• WORK REQUEST
From the first line to the last, reproduce the records exactly.

:::

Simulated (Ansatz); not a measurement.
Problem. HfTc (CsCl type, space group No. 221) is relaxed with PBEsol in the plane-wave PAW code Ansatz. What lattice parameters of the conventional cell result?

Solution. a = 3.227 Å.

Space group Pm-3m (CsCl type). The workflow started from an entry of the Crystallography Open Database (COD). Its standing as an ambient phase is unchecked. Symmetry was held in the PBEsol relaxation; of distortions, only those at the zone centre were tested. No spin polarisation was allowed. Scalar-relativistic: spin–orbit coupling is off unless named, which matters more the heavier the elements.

:::

• RESULT
Simulated (Ansatz); not a measurement.
Problem. HfTc (CsCl type, space group No. 221) is relaxed with PBEsol in the plane-wave PAW code Ansatz. What lattice parameters of the conventional cell result?

Solution. a = 3.227 Å.

Space group Pm-3m (CsCl type). The workflow started from an entry of the Crystallography Open Database (COD). Its standing as an ambient phase is unchecked. Symmetry was held in the PBEsol relaxation; of distortions, only those at the zone centre were tested. No spin polarisation was allowed. Scalar-relativistic: spin–orbit coupling is off unless named, which matters more the heavier the elements.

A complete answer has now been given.